The response should consist of every line below, unchanged.

Recorded data:
════════════════

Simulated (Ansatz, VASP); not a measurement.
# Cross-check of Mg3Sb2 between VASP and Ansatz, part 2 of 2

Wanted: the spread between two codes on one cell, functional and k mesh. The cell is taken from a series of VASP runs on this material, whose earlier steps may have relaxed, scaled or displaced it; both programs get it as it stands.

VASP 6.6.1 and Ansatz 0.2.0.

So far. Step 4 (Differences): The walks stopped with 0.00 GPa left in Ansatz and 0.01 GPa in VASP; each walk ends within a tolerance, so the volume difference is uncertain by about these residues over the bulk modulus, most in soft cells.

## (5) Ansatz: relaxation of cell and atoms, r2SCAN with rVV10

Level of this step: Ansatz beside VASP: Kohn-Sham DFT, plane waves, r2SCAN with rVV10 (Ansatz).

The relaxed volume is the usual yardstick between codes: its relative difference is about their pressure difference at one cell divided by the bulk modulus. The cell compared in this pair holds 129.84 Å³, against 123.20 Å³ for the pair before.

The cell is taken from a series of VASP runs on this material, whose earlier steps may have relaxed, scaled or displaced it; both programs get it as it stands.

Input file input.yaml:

════════════════

Task result:
Simulated (Ansatz, VASP); not a measurement.
# Cross-check of Mg3Sb2 between VASP and Ansatz, part 2 of 2

Wanted: the spread between two codes on one cell, functional and k mesh. The cell is taken from a series of VASP runs on this material, whose earlier steps may have relaxed, scaled or displaced it; both programs get it as it stands.

VASP 6.6.1 and Ansatz 0.2.0.

So far. Step 4 (Differences): The walks stopped with 0.00 GPa left in Ansatz and 0.01 GPa in VASP; each walk ends within a tolerance, so the volume difference is uncertain by about these residues over the bulk modulus, most in soft cells.

## (5) Ansatz: relaxation of cell and atoms, r2SCAN with rVV10

Level of this step: Ansatz beside VASP: Kohn-Sham DFT, plane waves, r2SCAN with rVV10 (Ansatz).

The relaxed volume is the usual yardstick between codes: its relative difference is about their pressure difference at one cell divided by the bulk modulus. The cell compared in this pair holds 129.84 Å³, against 123.20 Å³ for the pair before.

The cell is taken from a series of VASP runs on this material, whose earlier steps may have relaxed, scaled or displaced it; both programs get it as it stands.

Input file input.yaml:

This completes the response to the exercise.